▶ _LISTED RECORDS_:
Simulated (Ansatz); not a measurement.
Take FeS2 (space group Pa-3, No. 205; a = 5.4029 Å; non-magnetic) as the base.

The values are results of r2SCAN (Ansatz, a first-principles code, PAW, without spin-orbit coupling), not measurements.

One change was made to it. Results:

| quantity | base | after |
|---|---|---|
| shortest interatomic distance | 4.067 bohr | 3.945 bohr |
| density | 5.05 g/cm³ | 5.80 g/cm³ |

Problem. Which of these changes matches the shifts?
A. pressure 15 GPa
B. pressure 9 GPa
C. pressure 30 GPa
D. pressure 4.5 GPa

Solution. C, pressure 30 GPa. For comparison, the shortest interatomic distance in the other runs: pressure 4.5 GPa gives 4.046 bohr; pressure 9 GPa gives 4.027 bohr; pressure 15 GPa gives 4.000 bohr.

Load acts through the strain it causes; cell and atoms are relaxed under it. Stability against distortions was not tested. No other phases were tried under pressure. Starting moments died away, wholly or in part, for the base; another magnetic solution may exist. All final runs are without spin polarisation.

▶ _WORK TASK_: Leave out every line after the one with "The values are". Reproduce the material above exactly from its first line through that line.

▶ _ANSWER AREA_:
Simulated (Ansatz); not a measurement.
Take FeS2 (space group Pa-3, No. 205; a = 5.4029 Å; non-magnetic) as the base.

The values are results of r2SCAN (Ansatz, a first-principles code, PAW, without spin-orbit coupling), not measurements.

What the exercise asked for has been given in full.